(Beginning of PROVIDED MATERIAL)

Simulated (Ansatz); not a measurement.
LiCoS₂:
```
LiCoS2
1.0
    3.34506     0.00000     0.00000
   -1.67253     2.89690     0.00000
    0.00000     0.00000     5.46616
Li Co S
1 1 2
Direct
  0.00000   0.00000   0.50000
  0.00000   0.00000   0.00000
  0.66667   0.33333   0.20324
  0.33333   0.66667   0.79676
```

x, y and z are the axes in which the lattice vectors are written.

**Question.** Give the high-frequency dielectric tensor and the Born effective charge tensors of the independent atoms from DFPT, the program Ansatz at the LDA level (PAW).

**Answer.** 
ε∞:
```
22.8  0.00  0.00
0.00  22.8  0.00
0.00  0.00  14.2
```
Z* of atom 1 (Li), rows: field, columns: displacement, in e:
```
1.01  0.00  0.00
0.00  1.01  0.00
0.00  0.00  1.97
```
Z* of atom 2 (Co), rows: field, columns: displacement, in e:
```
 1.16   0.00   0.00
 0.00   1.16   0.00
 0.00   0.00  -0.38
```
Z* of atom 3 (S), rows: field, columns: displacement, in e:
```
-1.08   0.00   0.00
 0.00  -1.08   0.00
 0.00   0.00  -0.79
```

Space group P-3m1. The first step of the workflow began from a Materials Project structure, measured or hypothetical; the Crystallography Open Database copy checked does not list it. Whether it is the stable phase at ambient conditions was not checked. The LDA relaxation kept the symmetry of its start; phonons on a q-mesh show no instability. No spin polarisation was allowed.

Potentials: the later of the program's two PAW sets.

(End of PROVIDED MATERIAL)

- **REQUIREMENT**: Begin with the first line of the listing above and write out each line exactly, ending with the line that contains "Space group P-3m1.".

- **WRITTEN ANSWER**:
Simulated (Ansatz); not a measurement.
LiCoS₂:
```
LiCoS2
1.0
    3.34506     0.00000     0.00000
   -1.67253     2.89690     0.00000
    0.00000     0.00000     5.46616
Li Co S
1 1 2
Direct
  0.00000   0.00000   0.50000
  0.00000   0.00000   0.00000
  0.66667   0.33333   0.20324
  0.33333   0.66667   0.79676
```

x, y and z are the axes in which the lattice vectors are written.

**Question.** Give the high-frequency dielectric tensor and the Born effective charge tensors of the independent atoms from DFPT, the program Ansatz at the LDA level (PAW).

**Answer.** 
ε∞:
```
22.8  0.00  0.00
0.00  22.8  0.00
0.00  0.00  14.2
```
Z* of atom 1 (Li), rows: field, columns: displacement, in e:
```
1.01  0.00  0.00
0.00  1.01  0.00
0.00  0.00  1.97
```
Z* of atom 2 (Co), rows: field, columns: displacement, in e:
```
 1.16   0.00   0.00
 0.00   1.16   0.00
 0.00   0.00  -0.38
```
Z* of atom 3 (S), rows: field, columns: displacement, in e:
```
-1.08   0.00   0.00
 0.00  -1.08   0.00
 0.00   0.00  -0.79
```

Space group P-3m1. The first step of the workflow began from a Materials Project structure, measured or hypothetical; the Crystallography Open Database copy checked does not list it. Whether it is the stable phase at ambient conditions was not checked. The LDA relaxation kept the symmetry of its start; phonons on a q-mesh show no instability. No spin polarisation was allowed.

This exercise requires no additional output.